== RECORDS SUPPLIED ==

++++

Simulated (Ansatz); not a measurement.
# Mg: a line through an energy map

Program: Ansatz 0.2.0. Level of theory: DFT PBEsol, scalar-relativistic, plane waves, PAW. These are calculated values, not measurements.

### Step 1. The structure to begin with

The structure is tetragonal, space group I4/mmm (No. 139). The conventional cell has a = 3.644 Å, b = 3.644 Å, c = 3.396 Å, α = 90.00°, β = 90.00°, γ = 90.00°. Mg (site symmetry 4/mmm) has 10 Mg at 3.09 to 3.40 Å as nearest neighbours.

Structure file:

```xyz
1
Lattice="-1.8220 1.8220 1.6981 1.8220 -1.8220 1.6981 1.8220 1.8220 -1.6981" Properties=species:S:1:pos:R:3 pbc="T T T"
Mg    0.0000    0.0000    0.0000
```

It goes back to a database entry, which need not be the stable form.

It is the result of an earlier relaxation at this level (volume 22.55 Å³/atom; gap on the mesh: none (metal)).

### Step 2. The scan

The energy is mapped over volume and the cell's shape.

++++

== BRIEF ==
The answer is the full set of records, printed exactly as given.

== WRITTEN RESPONSE ==
Simulated (Ansatz); not a measurement.
# Mg: a line through an energy map

Program: Ansatz 0.2.0. Level of theory: DFT PBEsol, scalar-relativistic, plane waves, PAW. These are calculated values, not measurements.

### Step 1. The structure to begin with

The structure is tetragonal, space group I4/mmm (No. 139). The conventional cell has a = 3.644 Å, b = 3.644 Å, c = 3.396 Å, α = 90.00°, β = 90.00°, γ = 90.00°. Mg (site symmetry 4/mmm) has 10 Mg at 3.09 to 3.40 Å as nearest neighbours.

Structure file:

```xyz
1
Lattice="-1.8220 1.8220 1.6981 1.8220 -1.8220 1.6981 1.8220 1.8220 -1.6981" Properties=species:S:1:pos:R:3 pbc="T T T"
Mg    0.0000    0.0000    0.0000
```

It goes back to a database entry, which need not be the stable form.

It is the result of an earlier relaxation at this level (volume 22.55 Å³/atom; gap on the mesh: none (metal)).

### Step 2. The scan

The energy is mapped over volume and the cell's shape.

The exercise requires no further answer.